[[ Provided information, beginning ]]
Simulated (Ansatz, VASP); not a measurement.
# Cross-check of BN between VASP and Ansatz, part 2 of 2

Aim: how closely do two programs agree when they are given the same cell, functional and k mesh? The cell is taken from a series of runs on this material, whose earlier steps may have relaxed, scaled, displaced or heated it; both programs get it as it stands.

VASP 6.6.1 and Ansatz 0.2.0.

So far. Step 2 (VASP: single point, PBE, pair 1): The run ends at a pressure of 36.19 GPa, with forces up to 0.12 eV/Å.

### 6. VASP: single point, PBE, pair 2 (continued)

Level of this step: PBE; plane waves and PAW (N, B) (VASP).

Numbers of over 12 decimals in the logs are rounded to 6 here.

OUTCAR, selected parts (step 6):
[[ Provided information, end ]]

__Brief__
For each record above, output it exactly as written.

__Your response__
Simulated (Ansatz, VASP); not a measurement.
# Cross-check of BN between VASP and Ansatz, part 2 of 2

Aim: how closely do two programs agree when they are given the same cell, functional and k mesh? The cell is taken from a series of runs on this material, whose earlier steps may have relaxed, scaled, displaced or heated it; both programs get it as it stands.

VASP 6.6.1 and Ansatz 0.2.0.

So far. Step 2 (VASP: single point, PBE, pair 1): The run ends at a pressure of 36.19 GPa, with forces up to 0.12 eV/Å.

### 6. VASP: single point, PBE, pair 2 (continued)

Level of this step: PBE; plane waves and PAW (N, B) (VASP).

Numbers of over 12 decimals in the logs are rounded to 6 here.

OUTCAR, selected parts (step 6):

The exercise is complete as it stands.